- Data for analysis -
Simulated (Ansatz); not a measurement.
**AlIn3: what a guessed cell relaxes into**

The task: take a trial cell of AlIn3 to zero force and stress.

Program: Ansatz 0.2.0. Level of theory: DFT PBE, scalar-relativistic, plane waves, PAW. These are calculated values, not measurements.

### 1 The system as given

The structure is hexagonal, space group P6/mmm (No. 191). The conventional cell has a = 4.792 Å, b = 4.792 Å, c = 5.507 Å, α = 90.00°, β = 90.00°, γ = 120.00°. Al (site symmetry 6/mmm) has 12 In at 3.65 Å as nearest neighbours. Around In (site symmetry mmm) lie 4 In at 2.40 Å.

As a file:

- Work item -
Would you restate all of the material, word for word?

- Reply -
Simulated (Ansatz); not a measurement.
**AlIn3: what a guessed cell relaxes into**

The task: take a trial cell of AlIn3 to zero force and stress.

Program: Ansatz 0.2.0. Level of theory: DFT PBE, scalar-relativistic, plane waves, PAW. These are calculated values, not measurements.

### 1 The system as given

The structure is hexagonal, space group P6/mmm (No. 191). The conventional cell has a = 4.792 Å, b = 4.792 Å, c = 5.507 Å, α = 90.00°, β = 90.00°, γ = 120.00°. Al (site symmetry 6/mmm) has 12 In at 3.65 Å as nearest neighbours. Around In (site symmetry mmm) lie 4 In at 2.40 Å.

As a file:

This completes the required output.